* Data shown
-- Opening Marker --

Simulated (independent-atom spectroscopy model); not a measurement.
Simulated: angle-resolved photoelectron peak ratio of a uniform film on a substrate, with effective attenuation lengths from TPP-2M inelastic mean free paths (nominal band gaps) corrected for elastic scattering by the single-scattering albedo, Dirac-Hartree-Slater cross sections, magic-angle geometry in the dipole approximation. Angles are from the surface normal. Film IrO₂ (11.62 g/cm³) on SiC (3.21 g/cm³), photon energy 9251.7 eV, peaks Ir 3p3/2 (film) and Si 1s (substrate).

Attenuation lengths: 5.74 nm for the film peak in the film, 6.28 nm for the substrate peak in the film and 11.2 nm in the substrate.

-- Closing Marker --

* Task item
To complete the exercise, print all of the entries exactly.

* Task result
Simulated (independent-atom spectroscopy model); not a measurement.
Simulated: angle-resolved photoelectron peak ratio of a uniform film on a substrate, with effective attenuation lengths from TPP-2M inelastic mean free paths (nominal band gaps) corrected for elastic scattering by the single-scattering albedo, Dirac-Hartree-Slater cross sections, magic-angle geometry in the dipole approximation. Angles are from the surface normal. Film IrO₂ (11.62 g/cm³) on SiC (3.21 g/cm³), photon energy 9251.7 eV, peaks Ir 3p3/2 (film) and Si 1s (substrate).

Attenuation lengths: 5.74 nm for the film peak in the film, 6.28 nm for the substrate peak in the film and 11.2 nm in the substrate.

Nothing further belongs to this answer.